--- Task item ---
Give back, exactly as written, the lines from the beginning of the listing through the one that contains "Question: Does the".

Provided information section start

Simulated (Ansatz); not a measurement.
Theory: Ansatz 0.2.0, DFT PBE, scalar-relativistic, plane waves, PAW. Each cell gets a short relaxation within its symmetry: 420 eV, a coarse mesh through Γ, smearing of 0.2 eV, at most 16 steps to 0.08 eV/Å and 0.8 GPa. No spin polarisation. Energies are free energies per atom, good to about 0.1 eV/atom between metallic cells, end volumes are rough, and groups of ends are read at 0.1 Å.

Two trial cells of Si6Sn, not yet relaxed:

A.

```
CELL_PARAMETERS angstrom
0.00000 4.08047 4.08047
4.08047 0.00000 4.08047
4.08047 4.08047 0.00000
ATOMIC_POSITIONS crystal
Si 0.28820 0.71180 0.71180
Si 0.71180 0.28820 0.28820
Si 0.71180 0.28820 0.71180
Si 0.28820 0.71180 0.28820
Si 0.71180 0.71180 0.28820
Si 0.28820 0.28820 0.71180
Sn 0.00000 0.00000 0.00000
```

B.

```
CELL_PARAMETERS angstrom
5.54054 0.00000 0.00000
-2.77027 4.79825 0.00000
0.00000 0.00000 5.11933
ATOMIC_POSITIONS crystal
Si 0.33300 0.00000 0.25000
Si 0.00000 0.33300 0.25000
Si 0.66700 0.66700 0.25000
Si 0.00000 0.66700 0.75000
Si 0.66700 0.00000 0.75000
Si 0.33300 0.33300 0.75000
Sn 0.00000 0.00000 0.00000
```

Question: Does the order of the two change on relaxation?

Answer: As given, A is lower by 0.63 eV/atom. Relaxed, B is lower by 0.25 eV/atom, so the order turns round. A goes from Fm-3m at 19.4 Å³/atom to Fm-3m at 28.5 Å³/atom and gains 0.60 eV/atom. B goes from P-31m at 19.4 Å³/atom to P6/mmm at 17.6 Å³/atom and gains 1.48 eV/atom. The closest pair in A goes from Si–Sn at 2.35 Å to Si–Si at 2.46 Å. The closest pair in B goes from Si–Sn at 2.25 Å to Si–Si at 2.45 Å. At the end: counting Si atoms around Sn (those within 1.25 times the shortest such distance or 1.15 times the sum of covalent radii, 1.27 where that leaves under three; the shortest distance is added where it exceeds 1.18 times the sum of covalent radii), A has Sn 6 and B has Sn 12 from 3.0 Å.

Provided information section end

--- Exercise response ---
Simulated (Ansatz); not a measurement.
Theory: Ansatz 0.2.0, DFT PBE, scalar-relativistic, plane waves, PAW. Each cell gets a short relaxation within its symmetry: 420 eV, a coarse mesh through Γ, smearing of 0.2 eV, at most 16 steps to 0.08 eV/Å and 0.8 GPa. No spin polarisation. Energies are free energies per atom, good to about 0.1 eV/atom between metallic cells, end volumes are rough, and groups of ends are read at 0.1 Å.

Two trial cells of Si6Sn, not yet relaxed:

A.

```
CELL_PARAMETERS angstrom
0.00000 4.08047 4.08047
4.08047 0.00000 4.08047
4.08047 4.08047 0.00000
ATOMIC_POSITIONS crystal
Si 0.28820 0.71180 0.71180
Si 0.71180 0.28820 0.28820
Si 0.71180 0.28820 0.71180
Si 0.28820 0.71180 0.28820
Si 0.71180 0.71180 0.28820
Si 0.28820 0.28820 0.71180
Sn 0.00000 0.00000 0.00000
```

B.

```
CELL_PARAMETERS angstrom
5.54054 0.00000 0.00000
-2.77027 4.79825 0.00000
0.00000 0.00000 5.11933
ATOMIC_POSITIONS crystal
Si 0.33300 0.00000 0.25000
Si 0.00000 0.33300 0.25000
Si 0.66700 0.66700 0.25000
Si 0.00000 0.66700 0.75000
Si 0.66700 0.00000 0.75000
Si 0.33300 0.33300 0.75000
Sn 0.00000 0.00000 0.00000
```

Question: Does the order of the two change on relaxation?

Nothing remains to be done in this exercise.